● **Extracted records**
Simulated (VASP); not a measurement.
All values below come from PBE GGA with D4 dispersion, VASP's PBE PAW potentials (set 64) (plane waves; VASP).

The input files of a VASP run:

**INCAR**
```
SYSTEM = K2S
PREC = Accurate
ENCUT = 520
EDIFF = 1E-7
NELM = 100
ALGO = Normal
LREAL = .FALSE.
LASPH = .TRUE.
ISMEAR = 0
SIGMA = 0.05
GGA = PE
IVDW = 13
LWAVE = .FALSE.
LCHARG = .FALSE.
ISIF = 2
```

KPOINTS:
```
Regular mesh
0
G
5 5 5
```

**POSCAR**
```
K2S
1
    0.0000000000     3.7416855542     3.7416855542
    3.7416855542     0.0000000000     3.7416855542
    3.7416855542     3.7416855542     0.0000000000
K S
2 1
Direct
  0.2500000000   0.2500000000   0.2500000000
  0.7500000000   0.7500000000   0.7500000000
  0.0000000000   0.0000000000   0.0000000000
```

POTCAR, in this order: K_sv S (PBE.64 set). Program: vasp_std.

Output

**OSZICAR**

● **Assignment**
Print every record above exactly as it appears.

● **Task result**
Simulated (VASP); not a measurement.
All values below come from PBE GGA with D4 dispersion, VASP's PBE PAW potentials (set 64) (plane waves; VASP).

The input files of a VASP run:

**INCAR**
```
SYSTEM = K2S
PREC = Accurate
ENCUT = 520
EDIFF = 1E-7
NELM = 100
ALGO = Normal
LREAL = .FALSE.
LASPH = .TRUE.
ISMEAR = 0
SIGMA = 0.05
GGA = PE
IVDW = 13
LWAVE = .FALSE.
LCHARG = .FALSE.
ISIF = 2
```

KPOINTS:
```
Regular mesh
0
G
5 5 5
```

**POSCAR**
```
K2S
1
    0.0000000000     3.7416855542     3.7416855542
    3.7416855542     0.0000000000     3.7416855542
    3.7416855542     3.7416855542     0.0000000000
K S
2 1
Direct
  0.2500000000   0.2500000000   0.2500000000
  0.7500000000   0.7500000000   0.7500000000
  0.0000000000   0.0000000000   0.0000000000
```

POTCAR, in this order: K_sv S (PBE.64 set). Program: vasp_std.

Output

**OSZICAR**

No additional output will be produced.